-------------------------
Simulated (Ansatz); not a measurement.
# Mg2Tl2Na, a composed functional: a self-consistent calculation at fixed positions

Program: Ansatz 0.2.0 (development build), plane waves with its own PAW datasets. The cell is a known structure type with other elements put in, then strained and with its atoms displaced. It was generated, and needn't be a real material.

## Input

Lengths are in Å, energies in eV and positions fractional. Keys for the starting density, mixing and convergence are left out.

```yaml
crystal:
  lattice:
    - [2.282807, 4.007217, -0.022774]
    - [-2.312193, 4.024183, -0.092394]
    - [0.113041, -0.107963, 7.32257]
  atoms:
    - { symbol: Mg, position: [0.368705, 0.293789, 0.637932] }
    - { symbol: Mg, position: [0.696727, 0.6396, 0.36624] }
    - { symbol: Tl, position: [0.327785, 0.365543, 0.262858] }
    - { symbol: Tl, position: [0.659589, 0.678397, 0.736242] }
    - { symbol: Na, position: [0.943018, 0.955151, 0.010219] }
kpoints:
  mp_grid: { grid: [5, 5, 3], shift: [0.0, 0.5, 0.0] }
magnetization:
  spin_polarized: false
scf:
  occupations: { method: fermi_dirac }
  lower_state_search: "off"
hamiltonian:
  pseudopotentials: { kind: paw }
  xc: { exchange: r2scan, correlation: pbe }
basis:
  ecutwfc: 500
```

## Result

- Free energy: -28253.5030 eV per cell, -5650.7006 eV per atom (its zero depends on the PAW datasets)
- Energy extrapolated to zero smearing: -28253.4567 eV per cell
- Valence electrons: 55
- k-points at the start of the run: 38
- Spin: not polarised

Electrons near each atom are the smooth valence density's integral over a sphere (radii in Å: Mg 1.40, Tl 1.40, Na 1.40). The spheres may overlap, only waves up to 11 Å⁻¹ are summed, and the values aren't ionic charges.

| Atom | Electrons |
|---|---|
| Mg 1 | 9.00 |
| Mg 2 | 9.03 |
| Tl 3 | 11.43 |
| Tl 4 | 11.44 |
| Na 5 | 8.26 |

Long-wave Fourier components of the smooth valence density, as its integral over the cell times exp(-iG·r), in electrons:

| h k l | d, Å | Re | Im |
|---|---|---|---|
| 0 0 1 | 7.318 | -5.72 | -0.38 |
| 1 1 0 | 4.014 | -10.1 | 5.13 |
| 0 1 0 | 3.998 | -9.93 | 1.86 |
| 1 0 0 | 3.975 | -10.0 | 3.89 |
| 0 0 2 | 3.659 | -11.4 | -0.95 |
-------------------------

**Work instruction:**
Repeat exactly the lines of the listing from its first line through the line that holds "# Mg2Tl2Na, a". Nothing else should appear.

**Response box:**
Simulated (Ansatz); not a measurement.
# Mg2Tl2Na, a composed functional: a self-consistent calculation at fixed positions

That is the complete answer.